■ **Action item**
Once the line containing "Program: VASP 6.6.1." is found in the records below, return it and each following line exactly, up to and including the line containing "## Step 2: Relaxing", and nothing else.

══ Material provided

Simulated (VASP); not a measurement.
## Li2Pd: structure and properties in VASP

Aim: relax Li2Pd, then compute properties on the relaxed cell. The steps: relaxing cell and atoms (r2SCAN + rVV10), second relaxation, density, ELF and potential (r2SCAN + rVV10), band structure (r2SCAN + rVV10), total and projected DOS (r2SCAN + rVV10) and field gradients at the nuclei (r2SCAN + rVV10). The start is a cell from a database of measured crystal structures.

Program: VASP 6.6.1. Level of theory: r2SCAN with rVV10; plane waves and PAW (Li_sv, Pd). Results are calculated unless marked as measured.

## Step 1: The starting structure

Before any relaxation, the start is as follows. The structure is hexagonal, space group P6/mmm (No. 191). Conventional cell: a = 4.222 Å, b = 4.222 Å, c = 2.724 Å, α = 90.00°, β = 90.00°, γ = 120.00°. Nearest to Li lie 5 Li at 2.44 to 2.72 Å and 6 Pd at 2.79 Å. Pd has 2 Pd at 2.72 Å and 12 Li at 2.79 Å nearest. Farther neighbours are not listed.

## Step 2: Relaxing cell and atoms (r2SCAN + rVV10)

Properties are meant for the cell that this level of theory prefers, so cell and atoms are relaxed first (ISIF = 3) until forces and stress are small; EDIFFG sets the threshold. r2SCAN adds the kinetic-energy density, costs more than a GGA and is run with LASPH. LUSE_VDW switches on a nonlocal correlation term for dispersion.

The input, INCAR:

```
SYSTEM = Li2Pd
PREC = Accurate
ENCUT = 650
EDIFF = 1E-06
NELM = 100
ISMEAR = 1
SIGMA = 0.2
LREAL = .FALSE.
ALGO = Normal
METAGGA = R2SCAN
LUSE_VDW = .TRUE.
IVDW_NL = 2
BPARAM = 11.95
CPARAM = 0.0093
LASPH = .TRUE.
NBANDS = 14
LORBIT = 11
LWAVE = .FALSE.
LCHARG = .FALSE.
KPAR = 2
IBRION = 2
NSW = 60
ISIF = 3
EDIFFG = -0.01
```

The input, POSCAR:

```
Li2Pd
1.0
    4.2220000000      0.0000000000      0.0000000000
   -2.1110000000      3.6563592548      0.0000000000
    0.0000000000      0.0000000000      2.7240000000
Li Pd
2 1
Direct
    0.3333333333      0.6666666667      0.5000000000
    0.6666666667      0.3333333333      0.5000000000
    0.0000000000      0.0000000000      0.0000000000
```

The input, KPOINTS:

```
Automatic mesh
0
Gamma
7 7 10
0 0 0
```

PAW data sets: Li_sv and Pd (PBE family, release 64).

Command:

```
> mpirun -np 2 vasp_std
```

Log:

════

■ **Written reply**
Program: VASP 6.6.1. Level of theory: r2SCAN with rVV10; plane waves and PAW (Li_sv, Pd). Results are calculated unless marked as measured.

## Step 1: The starting structure

Before any relaxation, the start is as follows. The structure is hexagonal, space group P6/mmm (No. 191). Conventional cell: a = 4.222 Å, b = 4.222 Å, c = 2.724 Å, α = 90.00°, β = 90.00°, γ = 120.00°. Nearest to Li lie 5 Li at 2.44 to 2.72 Å and 6 Pd at 2.79 Å. Pd has 2 Pd at 2.72 Å and 12 Li at 2.79 Å nearest. Farther neighbours are not listed.

## Step 2: Relaxing cell and atoms (r2SCAN + rVV10)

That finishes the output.